-----

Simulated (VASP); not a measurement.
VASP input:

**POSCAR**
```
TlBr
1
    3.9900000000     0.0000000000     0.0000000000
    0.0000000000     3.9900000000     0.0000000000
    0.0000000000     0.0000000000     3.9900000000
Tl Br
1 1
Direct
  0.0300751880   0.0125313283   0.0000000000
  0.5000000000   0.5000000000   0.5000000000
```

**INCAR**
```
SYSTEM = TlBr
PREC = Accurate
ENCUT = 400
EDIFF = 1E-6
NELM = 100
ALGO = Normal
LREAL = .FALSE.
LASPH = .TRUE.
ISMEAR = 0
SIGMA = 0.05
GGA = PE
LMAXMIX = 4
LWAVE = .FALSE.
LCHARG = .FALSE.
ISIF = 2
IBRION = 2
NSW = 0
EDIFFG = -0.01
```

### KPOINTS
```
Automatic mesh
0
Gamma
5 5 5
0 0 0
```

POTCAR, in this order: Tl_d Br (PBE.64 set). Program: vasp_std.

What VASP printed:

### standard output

-----

(REQUIREMENT)
Please output the material above exactly as it reads.

(EXERCISE ANSWER)
Simulated (VASP); not a measurement.
VASP input:

**POSCAR**
```
TlBr
1
    3.9900000000     0.0000000000     0.0000000000
    0.0000000000     3.9900000000     0.0000000000
    0.0000000000     0.0000000000     3.9900000000
Tl Br
1 1
Direct
  0.0300751880   0.0125313283   0.0000000000
  0.5000000000   0.5000000000   0.5000000000
```

**INCAR**
```
SYSTEM = TlBr
PREC = Accurate
ENCUT = 400
EDIFF = 1E-6
NELM = 100
ALGO = Normal
LREAL = .FALSE.
LASPH = .TRUE.
ISMEAR = 0
SIGMA = 0.05
GGA = PE
LMAXMIX = 4
LWAVE = .FALSE.
LCHARG = .FALSE.
ISIF = 2
IBRION = 2
NSW = 0
EDIFFG = -0.01
```

### KPOINTS
```
Automatic mesh
0
Gamma
5 5 5
0 0 0
```

POTCAR, in this order: Tl_d Br (PBE.64 set). Program: vasp_std.

What VASP printed:

### standard output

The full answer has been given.